RECORD EXTRACTS:
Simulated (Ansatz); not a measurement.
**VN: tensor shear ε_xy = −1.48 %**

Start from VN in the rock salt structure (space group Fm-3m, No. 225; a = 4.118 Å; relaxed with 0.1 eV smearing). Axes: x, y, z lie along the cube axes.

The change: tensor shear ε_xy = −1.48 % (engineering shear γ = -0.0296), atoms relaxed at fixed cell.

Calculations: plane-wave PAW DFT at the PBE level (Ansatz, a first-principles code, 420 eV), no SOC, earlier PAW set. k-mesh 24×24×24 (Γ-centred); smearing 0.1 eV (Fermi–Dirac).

EXERCISE:
Every record, copied exactly, is the expected answer.

EXERCISE ANSWER:
Simulated (Ansatz); not a measurement.
**VN: tensor shear ε_xy = −1.48 %**

Start from VN in the rock salt structure (space group Fm-3m, No. 225; a = 4.118 Å; relaxed with 0.1 eV smearing). Axes: x, y, z lie along the cube axes.

The change: tensor shear ε_xy = −1.48 % (engineering shear γ = -0.0296), atoms relaxed at fixed cell.

Calculations: plane-wave PAW DFT at the PBE level (Ansatz, a first-principles code, 420 eV), no SOC, earlier PAW set. k-mesh 24×24×24 (Γ-centred); smearing 0.1 eV (Fermi–Dirac).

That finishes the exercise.